Brief: A verbatim copy of the whole listing is what is needed.

◆ ◆ ◆ ◆

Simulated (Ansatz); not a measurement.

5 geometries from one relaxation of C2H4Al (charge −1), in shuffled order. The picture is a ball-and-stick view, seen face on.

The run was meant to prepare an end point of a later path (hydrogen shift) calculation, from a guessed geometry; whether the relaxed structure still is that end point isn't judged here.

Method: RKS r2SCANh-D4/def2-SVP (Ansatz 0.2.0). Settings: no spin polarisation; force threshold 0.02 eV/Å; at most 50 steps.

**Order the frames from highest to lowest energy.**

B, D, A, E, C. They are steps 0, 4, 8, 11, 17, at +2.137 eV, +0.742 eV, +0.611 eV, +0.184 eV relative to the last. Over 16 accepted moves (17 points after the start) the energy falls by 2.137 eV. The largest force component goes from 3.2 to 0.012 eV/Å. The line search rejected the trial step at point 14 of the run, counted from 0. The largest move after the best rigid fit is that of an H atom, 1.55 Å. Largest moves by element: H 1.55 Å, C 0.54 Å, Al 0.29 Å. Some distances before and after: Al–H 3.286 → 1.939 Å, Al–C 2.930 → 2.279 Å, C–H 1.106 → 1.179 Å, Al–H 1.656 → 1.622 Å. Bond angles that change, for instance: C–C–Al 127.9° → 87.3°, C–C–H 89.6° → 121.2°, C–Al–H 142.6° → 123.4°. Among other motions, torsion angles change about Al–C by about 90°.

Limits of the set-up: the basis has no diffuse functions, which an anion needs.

◆ ◆ ◆ ◆

Your solution:
Simulated (Ansatz); not a measurement.

5 geometries from one relaxation of C2H4Al (charge −1), in shuffled order. The picture is a ball-and-stick view, seen face on.

The run was meant to prepare an end point of a later path (hydrogen shift) calculation, from a guessed geometry; whether the relaxed structure still is that end point isn't judged here.

Method: RKS r2SCANh-D4/def2-SVP (Ansatz 0.2.0). Settings: no spin polarisation; force threshold 0.02 eV/Å; at most 50 steps.

**Order the frames from highest to lowest energy.**

B, D, A, E, C. They are steps 0, 4, 8, 11, 17, at +2.137 eV, +0.742 eV, +0.611 eV, +0.184 eV relative to the last. Over 16 accepted moves (17 points after the start) the energy falls by 2.137 eV. The largest force component goes from 3.2 to 0.012 eV/Å. The line search rejected the trial step at point 14 of the run, counted from 0. The largest move after the best rigid fit is that of an H atom, 1.55 Å. Largest moves by element: H 1.55 Å, C 0.54 Å, Al 0.29 Å. Some distances before and after: Al–H 3.286 → 1.939 Å, Al–C 2.930 → 2.279 Å, C–H 1.106 → 1.179 Å, Al–H 1.656 → 1.622 Å. Bond angles that change, for instance: C–C–Al 127.9° → 87.3°, C–C–H 89.6° → 121.2°, C–Al–H 142.6° → 123.4°. Among other motions, torsion angles change about Al–C by about 90°.

Limits of the set-up: the basis has no diffuse functions, which an anion needs.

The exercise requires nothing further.